-- Work task --
From the first line to the last, write out the data below exactly.

-- Dataset --
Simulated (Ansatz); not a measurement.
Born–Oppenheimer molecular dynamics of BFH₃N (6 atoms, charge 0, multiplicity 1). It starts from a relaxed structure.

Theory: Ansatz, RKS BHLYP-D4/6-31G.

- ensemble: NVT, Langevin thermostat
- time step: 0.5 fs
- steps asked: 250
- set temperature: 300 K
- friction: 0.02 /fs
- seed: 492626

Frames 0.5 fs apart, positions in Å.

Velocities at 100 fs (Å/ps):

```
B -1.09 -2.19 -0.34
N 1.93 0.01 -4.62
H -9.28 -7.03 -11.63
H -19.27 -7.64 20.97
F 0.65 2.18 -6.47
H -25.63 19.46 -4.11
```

-- Response box --
Simulated (Ansatz); not a measurement.
Born–Oppenheimer molecular dynamics of BFH₃N (6 atoms, charge 0, multiplicity 1). It starts from a relaxed structure.

Theory: Ansatz, RKS BHLYP-D4/6-31G.

- ensemble: NVT, Langevin thermostat
- time step: 0.5 fs
- steps asked: 250
- set temperature: 300 K
- friction: 0.02 /fs
- seed: 492626

Frames 0.5 fs apart, positions in Å.

Velocities at 100 fs (Å/ps):

```
B -1.09 -2.19 -0.34
N 1.93 0.01 -4.62
H -9.28 -7.03 -11.63
H -19.27 -7.64 20.97
F 0.65 2.18 -6.47
H -25.63 19.46 -4.11
```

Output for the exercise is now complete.